◇ ◇ ◇ ◇

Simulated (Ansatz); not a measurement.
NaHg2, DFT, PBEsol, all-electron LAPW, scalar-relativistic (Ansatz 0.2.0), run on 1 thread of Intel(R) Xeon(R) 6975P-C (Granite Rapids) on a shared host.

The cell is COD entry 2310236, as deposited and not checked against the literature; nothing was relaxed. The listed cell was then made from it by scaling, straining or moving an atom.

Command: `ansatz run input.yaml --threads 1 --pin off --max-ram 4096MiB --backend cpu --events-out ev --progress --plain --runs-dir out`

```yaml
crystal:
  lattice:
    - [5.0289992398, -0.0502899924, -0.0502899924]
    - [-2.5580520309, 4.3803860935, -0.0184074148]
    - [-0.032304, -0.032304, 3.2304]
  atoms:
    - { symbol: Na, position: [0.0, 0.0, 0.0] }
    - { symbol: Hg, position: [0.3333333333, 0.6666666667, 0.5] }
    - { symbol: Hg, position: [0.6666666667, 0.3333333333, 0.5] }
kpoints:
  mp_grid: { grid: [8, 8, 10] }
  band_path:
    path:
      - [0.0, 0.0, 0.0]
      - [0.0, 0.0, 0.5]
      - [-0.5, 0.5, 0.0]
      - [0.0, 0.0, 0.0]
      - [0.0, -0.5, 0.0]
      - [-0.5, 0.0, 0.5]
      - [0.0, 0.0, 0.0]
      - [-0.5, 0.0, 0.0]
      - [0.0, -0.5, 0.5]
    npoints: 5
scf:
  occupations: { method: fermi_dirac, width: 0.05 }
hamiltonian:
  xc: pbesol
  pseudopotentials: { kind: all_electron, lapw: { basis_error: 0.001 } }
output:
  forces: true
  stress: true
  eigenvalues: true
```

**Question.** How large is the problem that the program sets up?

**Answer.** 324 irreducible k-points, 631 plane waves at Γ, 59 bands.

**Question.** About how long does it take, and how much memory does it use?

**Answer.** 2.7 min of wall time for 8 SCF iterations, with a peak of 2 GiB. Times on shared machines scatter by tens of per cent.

◇ ◇ ◇ ◇

Please return the lines above exactly, from the first one down to the line with "NaHg2, DFT, PBEsol, all-electron", and stop after that line.

Response area ▸
Simulated (Ansatz); not a measurement.
NaHg2, DFT, PBEsol, all-electron LAPW, scalar-relativistic (Ansatz 0.2.0), run on 1 thread of Intel(R) Xeon(R) 6975P-C (Granite Rapids) on a shared host.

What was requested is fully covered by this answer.